* TASK ITEM *
The line containing "How long does it take, and how much memory?" marks the end: write out exactly every line from the first line of the data below through that line, and only those.

■ ■ ■ ■

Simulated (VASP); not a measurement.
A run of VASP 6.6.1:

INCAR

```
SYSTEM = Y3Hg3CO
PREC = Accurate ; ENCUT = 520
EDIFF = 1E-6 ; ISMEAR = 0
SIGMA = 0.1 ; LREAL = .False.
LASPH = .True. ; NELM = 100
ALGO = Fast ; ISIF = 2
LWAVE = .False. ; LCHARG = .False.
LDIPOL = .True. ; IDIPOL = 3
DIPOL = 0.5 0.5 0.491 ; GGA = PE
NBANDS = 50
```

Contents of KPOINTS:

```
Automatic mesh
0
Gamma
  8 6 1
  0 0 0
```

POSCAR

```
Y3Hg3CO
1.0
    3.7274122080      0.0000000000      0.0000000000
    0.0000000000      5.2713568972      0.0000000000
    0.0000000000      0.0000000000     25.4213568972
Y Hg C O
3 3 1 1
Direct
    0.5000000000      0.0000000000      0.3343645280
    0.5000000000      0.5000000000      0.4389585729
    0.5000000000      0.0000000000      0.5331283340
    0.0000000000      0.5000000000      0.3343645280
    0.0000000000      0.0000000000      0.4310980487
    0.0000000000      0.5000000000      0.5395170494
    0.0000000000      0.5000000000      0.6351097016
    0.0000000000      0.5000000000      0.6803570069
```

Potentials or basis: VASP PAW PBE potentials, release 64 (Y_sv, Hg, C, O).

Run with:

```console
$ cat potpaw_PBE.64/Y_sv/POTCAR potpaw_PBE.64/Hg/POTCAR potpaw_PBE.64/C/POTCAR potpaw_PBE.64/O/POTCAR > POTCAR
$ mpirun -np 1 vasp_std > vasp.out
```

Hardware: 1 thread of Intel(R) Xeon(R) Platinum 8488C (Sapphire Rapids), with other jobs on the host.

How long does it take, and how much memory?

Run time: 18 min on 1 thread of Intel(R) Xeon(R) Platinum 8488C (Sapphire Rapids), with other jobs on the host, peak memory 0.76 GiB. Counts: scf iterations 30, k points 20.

■ ■ ■ ■

* EXERCISE RESPONSE *
Simulated (VASP); not a measurement.
A run of VASP 6.6.1:

INCAR

```
SYSTEM = Y3Hg3CO
PREC = Accurate ; ENCUT = 520
EDIFF = 1E-6 ; ISMEAR = 0
SIGMA = 0.1 ; LREAL = .False.
LASPH = .True. ; NELM = 100
ALGO = Fast ; ISIF = 2
LWAVE = .False. ; LCHARG = .False.
LDIPOL = .True. ; IDIPOL = 3
DIPOL = 0.5 0.5 0.491 ; GGA = PE
NBANDS = 50
```

Contents of KPOINTS:

```
Automatic mesh
0
Gamma
  8 6 1
  0 0 0
```

POSCAR

```
Y3Hg3CO
1.0
    3.7274122080      0.0000000000      0.0000000000
    0.0000000000      5.2713568972      0.0000000000
    0.0000000000      0.0000000000     25.4213568972
Y Hg C O
3 3 1 1
Direct
    0.5000000000      0.0000000000      0.3343645280
    0.5000000000      0.5000000000      0.4389585729
    0.5000000000      0.0000000000      0.5331283340
    0.0000000000      0.5000000000      0.3343645280
    0.0000000000      0.0000000000      0.4310980487
    0.0000000000      0.5000000000      0.5395170494
    0.0000000000      0.5000000000      0.6351097016
    0.0000000000      0.5000000000      0.6803570069
```

Potentials or basis: VASP PAW PBE potentials, release 64 (Y_sv, Hg, C, O).

Run with:

```console
$ cat potpaw_PBE.64/Y_sv/POTCAR potpaw_PBE.64/Hg/POTCAR potpaw_PBE.64/C/POTCAR potpaw_PBE.64/O/POTCAR > POTCAR
$ mpirun -np 1 vasp_std > vasp.out
```

Hardware: 1 thread of Intel(R) Xeon(R) Platinum 8488C (Sapphire Rapids), with other jobs on the host.

How long does it take, and how much memory?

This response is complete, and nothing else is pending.